Nothing but the lines below between the line holding "Bonds formed: O3–H6." and the line holding "wasn't checked here.", inclusive, should appear in the answer, each set down exactly.

-.-.-

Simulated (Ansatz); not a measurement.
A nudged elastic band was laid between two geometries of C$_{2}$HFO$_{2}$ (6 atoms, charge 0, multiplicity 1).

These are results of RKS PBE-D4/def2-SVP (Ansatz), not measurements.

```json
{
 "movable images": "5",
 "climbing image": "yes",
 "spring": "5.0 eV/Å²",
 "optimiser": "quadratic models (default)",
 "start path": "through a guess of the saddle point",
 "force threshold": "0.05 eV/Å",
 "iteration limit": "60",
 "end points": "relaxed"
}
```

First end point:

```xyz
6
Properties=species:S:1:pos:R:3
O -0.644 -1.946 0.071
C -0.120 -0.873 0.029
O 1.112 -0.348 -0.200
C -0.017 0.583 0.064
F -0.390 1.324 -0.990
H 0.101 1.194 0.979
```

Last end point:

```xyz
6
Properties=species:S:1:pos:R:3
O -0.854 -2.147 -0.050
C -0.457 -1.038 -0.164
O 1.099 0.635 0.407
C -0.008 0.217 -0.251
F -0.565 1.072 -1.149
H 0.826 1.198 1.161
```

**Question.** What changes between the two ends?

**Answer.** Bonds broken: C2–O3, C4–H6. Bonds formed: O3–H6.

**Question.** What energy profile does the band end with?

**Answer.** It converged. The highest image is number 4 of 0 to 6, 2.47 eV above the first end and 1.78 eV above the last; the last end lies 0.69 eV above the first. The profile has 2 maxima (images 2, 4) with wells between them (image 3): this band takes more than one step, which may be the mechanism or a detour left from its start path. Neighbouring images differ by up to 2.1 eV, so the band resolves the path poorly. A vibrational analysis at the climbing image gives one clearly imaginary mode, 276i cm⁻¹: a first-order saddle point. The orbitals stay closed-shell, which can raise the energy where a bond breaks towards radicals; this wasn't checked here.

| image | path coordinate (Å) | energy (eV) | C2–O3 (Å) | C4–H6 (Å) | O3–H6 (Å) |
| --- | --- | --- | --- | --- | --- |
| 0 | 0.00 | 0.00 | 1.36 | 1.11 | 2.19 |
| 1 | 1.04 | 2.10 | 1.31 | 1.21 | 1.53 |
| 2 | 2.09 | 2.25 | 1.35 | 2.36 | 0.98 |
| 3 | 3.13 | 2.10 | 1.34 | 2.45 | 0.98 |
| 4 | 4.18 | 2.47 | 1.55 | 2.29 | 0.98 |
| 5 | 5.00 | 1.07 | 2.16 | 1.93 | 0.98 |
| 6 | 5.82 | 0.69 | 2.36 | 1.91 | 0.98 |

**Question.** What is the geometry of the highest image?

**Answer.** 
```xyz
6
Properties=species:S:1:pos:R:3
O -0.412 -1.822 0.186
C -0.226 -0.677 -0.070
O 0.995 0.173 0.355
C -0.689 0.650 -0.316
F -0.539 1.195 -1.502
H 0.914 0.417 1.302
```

-.-.-

*EXERCISE RESULT*.
**Answer.** Bonds broken: C2–O3, C4–H6. Bonds formed: O3–H6.

**Question.** What energy profile does the band end with?

**Answer.** It converged. The highest image is number 4 of 0 to 6, 2.47 eV above the first end and 1.78 eV above the last; the last end lies 0.69 eV above the first. The profile has 2 maxima (images 2, 4) with wells between them (image 3): this band takes more than one step, which may be the mechanism or a detour left from its start path. Neighbouring images differ by up to 2.1 eV, so the band resolves the path poorly. A vibrational analysis at the climbing image gives one clearly imaginary mode, 276i cm⁻¹: a first-order saddle point. The orbitals stay closed-shell, which can raise the energy where a bond breaks towards radicals; this wasn't checked here.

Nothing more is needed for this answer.